» Action item: Give back the lines of the records exactly, starting at the first and ending at the one with "Program: Ansatz 0.2.0".

» Information shown:
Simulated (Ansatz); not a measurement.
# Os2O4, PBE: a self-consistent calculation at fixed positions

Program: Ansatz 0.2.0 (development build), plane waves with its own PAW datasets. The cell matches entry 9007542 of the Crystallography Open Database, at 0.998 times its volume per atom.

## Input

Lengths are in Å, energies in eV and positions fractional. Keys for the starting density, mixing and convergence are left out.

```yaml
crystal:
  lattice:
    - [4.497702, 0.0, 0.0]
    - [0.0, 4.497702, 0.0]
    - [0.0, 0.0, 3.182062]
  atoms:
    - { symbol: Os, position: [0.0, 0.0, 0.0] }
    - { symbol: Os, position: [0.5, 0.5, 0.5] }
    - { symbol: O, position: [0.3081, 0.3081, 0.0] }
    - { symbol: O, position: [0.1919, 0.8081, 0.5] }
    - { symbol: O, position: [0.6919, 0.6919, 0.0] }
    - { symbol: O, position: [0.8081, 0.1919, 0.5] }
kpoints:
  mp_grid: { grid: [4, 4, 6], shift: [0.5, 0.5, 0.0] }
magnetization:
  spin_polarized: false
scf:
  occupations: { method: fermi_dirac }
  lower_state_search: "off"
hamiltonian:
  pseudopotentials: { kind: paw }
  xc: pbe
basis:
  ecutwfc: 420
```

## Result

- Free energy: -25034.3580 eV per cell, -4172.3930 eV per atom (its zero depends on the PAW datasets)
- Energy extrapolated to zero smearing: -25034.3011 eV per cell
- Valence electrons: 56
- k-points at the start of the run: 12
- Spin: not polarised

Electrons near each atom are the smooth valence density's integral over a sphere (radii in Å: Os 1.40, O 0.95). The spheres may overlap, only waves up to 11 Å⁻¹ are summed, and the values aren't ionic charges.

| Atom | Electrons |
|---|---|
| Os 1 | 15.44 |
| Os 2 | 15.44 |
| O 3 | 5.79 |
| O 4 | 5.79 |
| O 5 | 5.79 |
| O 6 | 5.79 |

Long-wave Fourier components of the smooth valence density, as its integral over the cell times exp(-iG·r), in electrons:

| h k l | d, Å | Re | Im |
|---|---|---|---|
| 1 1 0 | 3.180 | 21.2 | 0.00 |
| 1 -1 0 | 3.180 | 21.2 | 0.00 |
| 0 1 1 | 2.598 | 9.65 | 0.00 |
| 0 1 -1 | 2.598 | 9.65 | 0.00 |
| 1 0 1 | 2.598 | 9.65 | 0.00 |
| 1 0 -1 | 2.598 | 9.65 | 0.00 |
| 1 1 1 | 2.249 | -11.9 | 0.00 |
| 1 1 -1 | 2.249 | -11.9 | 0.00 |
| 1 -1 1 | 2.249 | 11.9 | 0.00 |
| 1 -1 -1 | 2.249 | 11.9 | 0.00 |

» Task result:
Simulated (Ansatz); not a measurement.
# Os2O4, PBE: a self-consistent calculation at fixed positions

Program: Ansatz 0.2.0 (development build), plane waves with its own PAW datasets. The cell matches entry 9007542 of the Crystallography Open Database, at 0.998 times its volume per atom.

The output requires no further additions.